**Requirement**. Output, without alteration, the first line of the entries and each line after it, stopping with the line that contains "262 steps of".

**Recorded data**.
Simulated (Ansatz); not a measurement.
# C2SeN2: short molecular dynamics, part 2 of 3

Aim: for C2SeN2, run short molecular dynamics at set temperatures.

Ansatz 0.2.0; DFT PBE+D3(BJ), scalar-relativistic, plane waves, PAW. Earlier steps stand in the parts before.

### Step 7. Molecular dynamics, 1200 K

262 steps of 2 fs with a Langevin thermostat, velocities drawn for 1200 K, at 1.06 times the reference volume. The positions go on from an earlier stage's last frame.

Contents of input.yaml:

**Written response**.
Simulated (Ansatz); not a measurement.
# C2SeN2: short molecular dynamics, part 2 of 3

Aim: for C2SeN2, run short molecular dynamics at set temperatures.

Ansatz 0.2.0; DFT PBE+D3(BJ), scalar-relativistic, plane waves, PAW. Earlier steps stand in the parts before.

### Step 7. Molecular dynamics, 1200 K

262 steps of 2 fs with a Langevin thermostat, velocities drawn for 1200 K, at 1.06 times the reference volume. The positions go on from an earlier stage's last frame.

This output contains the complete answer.